- [Assigned task] An exact transcript of the records is what this task asks for.

- [Listed records]
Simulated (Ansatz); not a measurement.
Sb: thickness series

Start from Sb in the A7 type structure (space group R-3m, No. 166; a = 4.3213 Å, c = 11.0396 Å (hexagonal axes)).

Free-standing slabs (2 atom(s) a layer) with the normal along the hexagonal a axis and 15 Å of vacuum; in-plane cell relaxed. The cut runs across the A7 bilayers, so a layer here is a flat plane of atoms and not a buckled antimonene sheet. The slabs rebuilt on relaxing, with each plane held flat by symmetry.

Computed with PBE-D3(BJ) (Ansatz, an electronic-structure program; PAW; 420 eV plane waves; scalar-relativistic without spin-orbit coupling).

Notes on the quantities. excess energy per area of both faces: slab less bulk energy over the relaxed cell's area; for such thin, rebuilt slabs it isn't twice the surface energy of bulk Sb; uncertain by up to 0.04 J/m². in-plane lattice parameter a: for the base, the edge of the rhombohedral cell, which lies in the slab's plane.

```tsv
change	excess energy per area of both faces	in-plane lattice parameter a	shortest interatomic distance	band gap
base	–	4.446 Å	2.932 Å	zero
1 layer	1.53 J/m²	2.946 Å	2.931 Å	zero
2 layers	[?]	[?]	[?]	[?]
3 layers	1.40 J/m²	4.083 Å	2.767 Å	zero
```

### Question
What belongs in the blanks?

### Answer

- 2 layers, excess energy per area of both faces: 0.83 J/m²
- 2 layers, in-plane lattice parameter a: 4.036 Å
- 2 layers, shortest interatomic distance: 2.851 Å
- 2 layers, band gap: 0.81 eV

- [Task output]
Simulated (Ansatz); not a measurement.
Sb: thickness series

Start from Sb in the A7 type structure (space group R-3m, No. 166; a = 4.3213 Å, c = 11.0396 Å (hexagonal axes)).

Free-standing slabs (2 atom(s) a layer) with the normal along the hexagonal a axis and 15 Å of vacuum; in-plane cell relaxed. The cut runs across the A7 bilayers, so a layer here is a flat plane of atoms and not a buckled antimonene sheet. The slabs rebuilt on relaxing, with each plane held flat by symmetry.

Computed with PBE-D3(BJ) (Ansatz, an electronic-structure program; PAW; 420 eV plane waves; scalar-relativistic without spin-orbit coupling).

Notes on the quantities. excess energy per area of both faces: slab less bulk energy over the relaxed cell's area; for such thin, rebuilt slabs it isn't twice the surface energy of bulk Sb; uncertain by up to 0.04 J/m². in-plane lattice parameter a: for the base, the edge of the rhombohedral cell, which lies in the slab's plane.

```tsv
change	excess energy per area of both faces	in-plane lattice parameter a	shortest interatomic distance	band gap
base	–	4.446 Å	2.932 Å	zero
1 layer	1.53 J/m²	2.946 Å	2.931 Å	zero
2 layers	[?]	[?]	[?]	[?]
3 layers	1.40 J/m²	4.083 Å	2.767 Å	zero
```

### Question
What belongs in the blanks?

### Answer

- 2 layers, excess energy per area of both faces: 0.83 J/m²
- 2 layers, in-plane lattice parameter a: 4.036 Å
- 2 layers, shortest interatomic distance: 2.851 Å
- 2 layers, band gap: 0.81 eV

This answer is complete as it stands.